*EXTRACTED INFORMATION*
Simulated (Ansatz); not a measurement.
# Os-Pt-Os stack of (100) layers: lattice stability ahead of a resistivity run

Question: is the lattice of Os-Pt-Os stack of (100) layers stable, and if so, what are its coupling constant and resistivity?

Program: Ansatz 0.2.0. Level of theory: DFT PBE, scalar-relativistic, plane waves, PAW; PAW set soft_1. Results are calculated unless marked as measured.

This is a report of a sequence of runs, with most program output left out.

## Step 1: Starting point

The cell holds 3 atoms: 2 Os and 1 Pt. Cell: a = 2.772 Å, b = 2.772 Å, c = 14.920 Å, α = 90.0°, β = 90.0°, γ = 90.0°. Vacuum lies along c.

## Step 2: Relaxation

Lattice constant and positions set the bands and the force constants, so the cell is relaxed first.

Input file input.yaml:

*WORK ORDER*
Would you repeat each line above exactly as it stands?

*EXERCISE RESPONSE*
Simulated (Ansatz); not a measurement.
# Os-Pt-Os stack of (100) layers: lattice stability ahead of a resistivity run

Question: is the lattice of Os-Pt-Os stack of (100) layers stable, and if so, what are its coupling constant and resistivity?

Program: Ansatz 0.2.0. Level of theory: DFT PBE, scalar-relativistic, plane waves, PAW; PAW set soft_1. Results are calculated unless marked as measured.

This is a report of a sequence of runs, with most program output left out.

## Step 1: Starting point

The cell holds 3 atoms: 2 Os and 1 Pt. Cell: a = 2.772 Å, b = 2.772 Å, c = 14.920 Å, α = 90.0°, β = 90.0°, γ = 90.0°. Vacuum lies along c.

## Step 2: Relaxation

Lattice constant and positions set the bands and the force constants, so the cell is relaxed first.

Input file input.yaml:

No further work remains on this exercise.